§ Dataset entries
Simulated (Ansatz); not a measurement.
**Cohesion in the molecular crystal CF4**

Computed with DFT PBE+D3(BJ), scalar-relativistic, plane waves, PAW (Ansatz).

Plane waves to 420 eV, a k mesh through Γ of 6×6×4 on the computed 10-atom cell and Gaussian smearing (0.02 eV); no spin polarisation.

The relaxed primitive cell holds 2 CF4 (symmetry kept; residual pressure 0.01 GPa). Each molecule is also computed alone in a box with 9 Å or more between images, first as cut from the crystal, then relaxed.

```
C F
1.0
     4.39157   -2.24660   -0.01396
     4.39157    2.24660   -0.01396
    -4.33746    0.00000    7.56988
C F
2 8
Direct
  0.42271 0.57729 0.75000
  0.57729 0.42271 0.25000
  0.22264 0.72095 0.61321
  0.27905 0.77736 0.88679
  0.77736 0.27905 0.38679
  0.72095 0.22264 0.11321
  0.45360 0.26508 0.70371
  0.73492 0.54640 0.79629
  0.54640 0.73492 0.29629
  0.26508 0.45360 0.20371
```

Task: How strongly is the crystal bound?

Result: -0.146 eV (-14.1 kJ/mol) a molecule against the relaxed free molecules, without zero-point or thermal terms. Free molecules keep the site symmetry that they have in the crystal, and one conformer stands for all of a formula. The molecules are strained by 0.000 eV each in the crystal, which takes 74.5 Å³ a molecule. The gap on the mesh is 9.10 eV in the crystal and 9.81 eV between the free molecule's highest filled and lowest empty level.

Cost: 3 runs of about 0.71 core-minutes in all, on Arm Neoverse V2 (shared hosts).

§ Work item
The required result is a verbatim copy of all the entries.

§ Answer box
Simulated (Ansatz); not a measurement.
**Cohesion in the molecular crystal CF4**

Computed with DFT PBE+D3(BJ), scalar-relativistic, plane waves, PAW (Ansatz).

Plane waves to 420 eV, a k mesh through Γ of 6×6×4 on the computed 10-atom cell and Gaussian smearing (0.02 eV); no spin polarisation.

The relaxed primitive cell holds 2 CF4 (symmetry kept; residual pressure 0.01 GPa). Each molecule is also computed alone in a box with 9 Å or more between images, first as cut from the crystal, then relaxed.

```
C F
1.0
     4.39157   -2.24660   -0.01396
     4.39157    2.24660   -0.01396
    -4.33746    0.00000    7.56988
C F
2 8
Direct
  0.42271 0.57729 0.75000
  0.57729 0.42271 0.25000
  0.22264 0.72095 0.61321
  0.27905 0.77736 0.88679
  0.77736 0.27905 0.38679
  0.72095 0.22264 0.11321
  0.45360 0.26508 0.70371
  0.73492 0.54640 0.79629
  0.54640 0.73492 0.29629
  0.26508 0.45360 0.20371
```

Task: How strongly is the crystal bound?

Result: -0.146 eV (-14.1 kJ/mol) a molecule against the relaxed free molecules, without zero-point or thermal terms. Free molecules keep the site symmetry that they have in the crystal, and one conformer stands for all of a formula. The molecules are strained by 0.000 eV each in the crystal, which takes 74.5 Å³ a molecule. The gap on the mesh is 9.10 eV in the crystal and 9.81 eV between the free molecule's highest filled and lowest empty level.

Cost: 3 runs of about 0.71 core-minutes in all, on Arm Neoverse V2 (shared hosts).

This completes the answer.